WORK TASK:
Each line starting at the one that contains "It is then changed" and ending at the one that contains "A: The band" must be returned exactly, and the rest of the listing is left out.

****

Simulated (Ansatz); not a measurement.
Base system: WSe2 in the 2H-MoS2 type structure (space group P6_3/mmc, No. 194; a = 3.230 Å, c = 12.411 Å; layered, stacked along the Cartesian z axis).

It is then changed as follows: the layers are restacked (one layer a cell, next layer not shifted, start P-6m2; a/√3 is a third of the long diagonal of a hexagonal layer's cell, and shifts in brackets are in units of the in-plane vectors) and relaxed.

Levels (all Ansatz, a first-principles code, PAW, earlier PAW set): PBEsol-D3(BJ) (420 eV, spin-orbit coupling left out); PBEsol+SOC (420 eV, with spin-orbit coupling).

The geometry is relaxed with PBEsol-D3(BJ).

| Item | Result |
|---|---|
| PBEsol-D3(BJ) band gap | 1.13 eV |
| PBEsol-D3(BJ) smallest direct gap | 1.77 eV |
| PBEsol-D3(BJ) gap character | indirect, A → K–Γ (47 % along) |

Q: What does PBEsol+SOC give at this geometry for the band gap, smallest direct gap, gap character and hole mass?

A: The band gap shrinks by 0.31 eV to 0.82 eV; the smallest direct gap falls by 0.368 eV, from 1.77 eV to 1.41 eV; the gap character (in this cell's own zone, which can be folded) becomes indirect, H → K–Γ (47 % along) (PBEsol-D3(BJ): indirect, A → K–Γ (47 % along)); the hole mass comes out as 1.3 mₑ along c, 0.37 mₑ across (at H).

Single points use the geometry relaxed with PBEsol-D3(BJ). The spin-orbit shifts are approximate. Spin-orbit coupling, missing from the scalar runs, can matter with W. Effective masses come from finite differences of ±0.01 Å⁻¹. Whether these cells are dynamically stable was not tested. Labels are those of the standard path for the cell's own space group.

****

TASK SOLUTION:
It is then changed as follows: the layers are restacked (one layer a cell, next layer not shifted, start P-6m2; a/√3 is a third of the long diagonal of a hexagonal layer's cell, and shifts in brackets are in units of the in-plane vectors) and relaxed.

Levels (all Ansatz, a first-principles code, PAW, earlier PAW set): PBEsol-D3(BJ) (420 eV, spin-orbit coupling left out); PBEsol+SOC (420 eV, with spin-orbit coupling).

The geometry is relaxed with PBEsol-D3(BJ).

| Item | Result |
|---|---|
| PBEsol-D3(BJ) band gap | 1.13 eV |
| PBEsol-D3(BJ) smallest direct gap | 1.77 eV |
| PBEsol-D3(BJ) gap character | indirect, A → K–Γ (47 % along) |

Q: What does PBEsol+SOC give at this geometry for the band gap, smallest direct gap, gap character and hole mass?

A: The band gap shrinks by 0.31 eV to 0.82 eV; the smallest direct gap falls by 0.368 eV, from 1.77 eV to 1.41 eV; the gap character (in this cell's own zone, which can be folded) becomes indirect, H → K–Γ (47 % along) (PBEsol-D3(BJ): indirect, A → K–Γ (47 % along)); the hole mass comes out as 1.3 mₑ along c, 0.37 mₑ across (at H).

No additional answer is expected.